Content starts
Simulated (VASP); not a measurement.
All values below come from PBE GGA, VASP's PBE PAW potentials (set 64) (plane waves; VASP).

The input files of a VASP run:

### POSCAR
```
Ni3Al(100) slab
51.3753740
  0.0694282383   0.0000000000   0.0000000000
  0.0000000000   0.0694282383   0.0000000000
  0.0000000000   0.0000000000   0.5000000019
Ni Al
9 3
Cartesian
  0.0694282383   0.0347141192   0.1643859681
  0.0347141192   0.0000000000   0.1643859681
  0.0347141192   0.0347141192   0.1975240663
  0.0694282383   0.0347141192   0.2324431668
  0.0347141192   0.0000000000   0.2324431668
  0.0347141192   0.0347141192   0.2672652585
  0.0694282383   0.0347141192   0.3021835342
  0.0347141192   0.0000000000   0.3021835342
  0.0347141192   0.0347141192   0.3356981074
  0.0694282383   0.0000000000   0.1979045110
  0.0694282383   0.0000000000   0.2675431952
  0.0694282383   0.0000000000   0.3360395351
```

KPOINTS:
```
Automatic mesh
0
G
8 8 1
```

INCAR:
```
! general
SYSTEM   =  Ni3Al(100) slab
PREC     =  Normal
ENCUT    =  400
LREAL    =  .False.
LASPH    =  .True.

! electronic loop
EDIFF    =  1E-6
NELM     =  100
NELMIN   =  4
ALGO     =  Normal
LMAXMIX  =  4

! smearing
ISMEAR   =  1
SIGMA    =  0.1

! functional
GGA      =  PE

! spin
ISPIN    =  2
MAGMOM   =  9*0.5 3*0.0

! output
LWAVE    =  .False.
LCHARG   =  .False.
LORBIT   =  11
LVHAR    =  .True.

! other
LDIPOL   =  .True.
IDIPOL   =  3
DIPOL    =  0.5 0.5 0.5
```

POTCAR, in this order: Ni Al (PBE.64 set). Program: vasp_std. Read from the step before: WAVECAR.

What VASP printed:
Content ends

▸ **REQUIREMENT**
Between the first line of the entries above and the line with "POTCAR, in this", both included, copy every line exactly and nothing outside that range.

▸ **SOLUTION**
Simulated (VASP); not a measurement.
All values below come from PBE GGA, VASP's PBE PAW potentials (set 64) (plane waves; VASP).

The input files of a VASP run:

### POSCAR
```
Ni3Al(100) slab
51.3753740
  0.0694282383   0.0000000000   0.0000000000
  0.0000000000   0.0694282383   0.0000000000
  0.0000000000   0.0000000000   0.5000000019
Ni Al
9 3
Cartesian
  0.0694282383   0.0347141192   0.1643859681
  0.0347141192   0.0000000000   0.1643859681
  0.0347141192   0.0347141192   0.1975240663
  0.0694282383   0.0347141192   0.2324431668
  0.0347141192   0.0000000000   0.2324431668
  0.0347141192   0.0347141192   0.2672652585
  0.0694282383   0.0347141192   0.3021835342
  0.0347141192   0.0000000000   0.3021835342
  0.0347141192   0.0347141192   0.3356981074
  0.0694282383   0.0000000000   0.1979045110
  0.0694282383   0.0000000000   0.2675431952
  0.0694282383   0.0000000000   0.3360395351
```

KPOINTS:
```
Automatic mesh
0
G
8 8 1
```

INCAR:
```
! general
SYSTEM   =  Ni3Al(100) slab
PREC     =  Normal
ENCUT    =  400
LREAL    =  .False.
LASPH    =  .True.

! electronic loop
EDIFF    =  1E-6
NELM     =  100
NELMIN   =  4
ALGO     =  Normal
LMAXMIX  =  4

! smearing
ISMEAR   =  1
SIGMA    =  0.1

! functional
GGA      =  PE

! spin
ISPIN    =  2
MAGMOM   =  9*0.5 3*0.0

! output
LWAVE    =  .False.
LCHARG   =  .False.
LORBIT   =  11
LVHAR    =  .True.

! other
LDIPOL   =  .True.
IDIPOL   =  3
DIPOL    =  0.5 0.5 0.5
```

POTCAR, in this order: Ni Al (PBE.64 set). Program: vasp_std. Read from the step before: WAVECAR.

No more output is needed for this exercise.